BRIEF:
The listing below is to be output in its exact form.

INFORMATION SUPPLIED:
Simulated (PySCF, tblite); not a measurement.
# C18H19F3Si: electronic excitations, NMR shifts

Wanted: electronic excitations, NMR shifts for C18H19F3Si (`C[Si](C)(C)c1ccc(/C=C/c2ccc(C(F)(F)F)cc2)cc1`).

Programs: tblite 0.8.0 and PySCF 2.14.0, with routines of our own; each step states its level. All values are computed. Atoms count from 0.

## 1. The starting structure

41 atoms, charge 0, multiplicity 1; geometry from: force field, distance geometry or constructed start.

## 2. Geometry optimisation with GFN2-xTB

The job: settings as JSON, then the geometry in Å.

ANSWER SPACE:
Simulated (PySCF, tblite); not a measurement.
# C18H19F3Si: electronic excitations, NMR shifts

Wanted: electronic excitations, NMR shifts for C18H19F3Si (`C[Si](C)(C)c1ccc(/C=C/c2ccc(C(F)(F)F)cc2)cc1`).

Programs: tblite 0.8.0 and PySCF 2.14.0, with routines of our own; each step states its level. All values are computed. Atoms count from 0.

## 1. The starting structure

41 atoms, charge 0, multiplicity 1; geometry from: force field, distance geometry or constructed start.

## 2. Geometry optimisation with GFN2-xTB

The job: settings as JSON, then the geometry in Å.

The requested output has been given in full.